▶ **WORK REQUEST**:
Write out the entries below once more, exactly.

▶ **RECORDED INFORMATION**:
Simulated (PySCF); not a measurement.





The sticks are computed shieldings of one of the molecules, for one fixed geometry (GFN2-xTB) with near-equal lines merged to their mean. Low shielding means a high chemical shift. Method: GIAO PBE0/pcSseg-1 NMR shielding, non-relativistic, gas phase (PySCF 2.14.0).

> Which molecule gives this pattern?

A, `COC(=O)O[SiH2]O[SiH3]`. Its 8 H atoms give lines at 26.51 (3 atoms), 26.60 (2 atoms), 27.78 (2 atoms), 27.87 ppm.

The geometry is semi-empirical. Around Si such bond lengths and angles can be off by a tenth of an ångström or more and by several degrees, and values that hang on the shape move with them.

▶ **PROBLEM SOLUTION**:
Simulated (PySCF); not a measurement.





The sticks are computed shieldings of one of the molecules, for one fixed geometry (GFN2-xTB) with near-equal lines merged to their mean. Low shielding means a high chemical shift. Method: GIAO PBE0/pcSseg-1 NMR shielding, non-relativistic, gas phase (PySCF 2.14.0).

> Which molecule gives this pattern?

A, `COC(=O)O[SiH2]O[SiH3]`. Its 8 H atoms give lines at 26.51 (3 atoms), 26.60 (2 atoms), 27.78 (2 atoms), 27.87 ppm.

The geometry is semi-empirical. Around Si such bond lengths and angles can be off by a tenth of an ångström or more and by several degrees, and values that hang on the shape move with them.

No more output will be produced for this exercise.